**ACTIVITY:** Your answer must be the lines of the entries below, exactly as written, from the first line through the line containing "Material: Y₃Te₃N, density".

**PROVIDED INFORMATION:**
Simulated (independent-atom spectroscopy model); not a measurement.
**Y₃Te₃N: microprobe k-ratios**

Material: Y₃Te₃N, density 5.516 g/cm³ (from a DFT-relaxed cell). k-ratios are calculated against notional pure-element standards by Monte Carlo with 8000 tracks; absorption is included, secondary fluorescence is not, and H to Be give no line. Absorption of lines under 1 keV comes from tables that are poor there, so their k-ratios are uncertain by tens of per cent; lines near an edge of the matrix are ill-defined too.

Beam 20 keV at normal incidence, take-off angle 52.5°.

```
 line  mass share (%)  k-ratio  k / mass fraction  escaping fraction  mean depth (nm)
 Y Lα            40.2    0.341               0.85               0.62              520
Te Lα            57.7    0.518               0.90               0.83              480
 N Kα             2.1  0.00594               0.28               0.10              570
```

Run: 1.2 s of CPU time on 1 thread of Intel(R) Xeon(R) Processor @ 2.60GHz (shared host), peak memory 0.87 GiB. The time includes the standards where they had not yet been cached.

**REPLY:**
Simulated (independent-atom spectroscopy model); not a measurement.
**Y₃Te₃N: microprobe k-ratios**

Material: Y₃Te₃N, density 5.516 g/cm³ (from a DFT-relaxed cell). k-ratios are calculated against notional pure-element standards by Monte Carlo with 8000 tracks; absorption is included, secondary fluorescence is not, and H to Be give no line. Absorption of lines under 1 keV comes from tables that are poor there, so their k-ratios are uncertain by tens of per cent; lines near an edge of the matrix are ill-defined too.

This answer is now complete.